§ Dataset excerpts:
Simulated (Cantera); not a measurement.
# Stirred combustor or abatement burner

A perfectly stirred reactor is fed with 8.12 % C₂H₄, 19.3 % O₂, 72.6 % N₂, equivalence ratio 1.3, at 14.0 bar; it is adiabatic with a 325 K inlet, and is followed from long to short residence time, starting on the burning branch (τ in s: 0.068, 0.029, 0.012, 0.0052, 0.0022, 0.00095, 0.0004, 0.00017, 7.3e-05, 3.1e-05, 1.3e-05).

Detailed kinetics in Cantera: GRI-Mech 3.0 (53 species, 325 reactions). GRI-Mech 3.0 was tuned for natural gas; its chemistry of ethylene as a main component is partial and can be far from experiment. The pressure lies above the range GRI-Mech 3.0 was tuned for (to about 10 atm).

§ Assignment: Only the lines from the beginning of the material above through the line with "A perfectly stirred" are wanted; extract them exactly.

§ Problem solution:
Simulated (Cantera); not a measurement.
# Stirred combustor or abatement burner

A perfectly stirred reactor is fed with 8.12 % C₂H₄, 19.3 % O₂, 72.6 % N₂, equivalence ratio 1.3, at 14.0 bar; it is adiabatic with a 325 K inlet, and is followed from long to short residence time, starting on the burning branch (τ in s: 0.068, 0.029, 0.012, 0.0052, 0.0022, 0.00095, 0.0004, 0.00017, 7.3e-05, 3.1e-05, 1.3e-05).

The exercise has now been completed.